Each entry needs to appear again, retyped exactly as it is below.

== Segment start ==

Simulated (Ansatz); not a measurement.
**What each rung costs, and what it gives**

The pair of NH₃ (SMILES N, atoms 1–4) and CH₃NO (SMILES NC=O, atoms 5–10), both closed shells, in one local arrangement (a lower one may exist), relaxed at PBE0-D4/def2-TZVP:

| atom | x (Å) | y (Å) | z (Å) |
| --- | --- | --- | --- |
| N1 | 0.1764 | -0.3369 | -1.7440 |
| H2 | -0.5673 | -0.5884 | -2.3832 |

== Segment end ==

WRITTEN ANSWER:
Simulated (Ansatz); not a measurement.
**What each rung costs, and what it gives**

The pair of NH₃ (SMILES N, atoms 1–4) and CH₃NO (SMILES NC=O, atoms 5–10), both closed shells, in one local arrangement (a lower one may exist), relaxed at PBE0-D4/def2-TZVP:

| atom | x (Å) | y (Å) | z (Å) |
| --- | --- | --- | --- |
| N1 | 0.1764 | -0.3369 | -1.7440 |
| H2 | -0.5673 | -0.5884 | -2.3832 |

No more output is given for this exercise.